● **ASSIGNMENT**
Only the opening lines of the listing, through the one with "# (Mo,W)N: MoWN₂", are to be retyped, each exactly as it stands.

● **DATA EXTRACT**
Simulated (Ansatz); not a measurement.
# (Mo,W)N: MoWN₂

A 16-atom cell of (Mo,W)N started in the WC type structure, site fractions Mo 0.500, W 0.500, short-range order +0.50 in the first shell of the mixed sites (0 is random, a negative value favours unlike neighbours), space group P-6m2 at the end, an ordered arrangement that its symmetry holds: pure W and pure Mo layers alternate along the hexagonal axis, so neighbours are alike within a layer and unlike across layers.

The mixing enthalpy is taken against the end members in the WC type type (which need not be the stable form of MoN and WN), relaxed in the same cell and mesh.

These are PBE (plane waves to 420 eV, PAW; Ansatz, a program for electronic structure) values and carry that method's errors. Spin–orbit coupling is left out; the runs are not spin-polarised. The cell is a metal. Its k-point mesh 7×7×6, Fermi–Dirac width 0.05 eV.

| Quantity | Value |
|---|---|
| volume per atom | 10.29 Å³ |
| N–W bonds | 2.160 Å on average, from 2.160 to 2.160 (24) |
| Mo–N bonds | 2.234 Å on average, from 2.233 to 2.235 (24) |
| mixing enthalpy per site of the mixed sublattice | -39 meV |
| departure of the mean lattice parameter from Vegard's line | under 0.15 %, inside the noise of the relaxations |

● **YOUR RESPONSE**
Simulated (Ansatz); not a measurement.
# (Mo,W)N: MoWN₂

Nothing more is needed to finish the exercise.